------ EXCERPTED DATA ------
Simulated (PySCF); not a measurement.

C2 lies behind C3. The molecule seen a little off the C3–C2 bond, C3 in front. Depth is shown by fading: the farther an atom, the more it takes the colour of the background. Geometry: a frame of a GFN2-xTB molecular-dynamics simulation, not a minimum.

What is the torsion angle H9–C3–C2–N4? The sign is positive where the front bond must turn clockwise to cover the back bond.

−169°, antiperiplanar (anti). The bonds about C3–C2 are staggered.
------

WORK ITEM: Your task is to retype all the records above with nothing left out.

RESULT:
Simulated (PySCF); not a measurement.

C2 lies behind C3. The molecule seen a little off the C3–C2 bond, C3 in front. Depth is shown by fading: the farther an atom, the more it takes the colour of the background. Geometry: a frame of a GFN2-xTB molecular-dynamics simulation, not a minimum.

What is the torsion angle H9–C3–C2–N4? The sign is positive where the front bond must turn clockwise to cover the back bond.

−169°, antiperiplanar (anti). The bonds about C3–C2 are staggered.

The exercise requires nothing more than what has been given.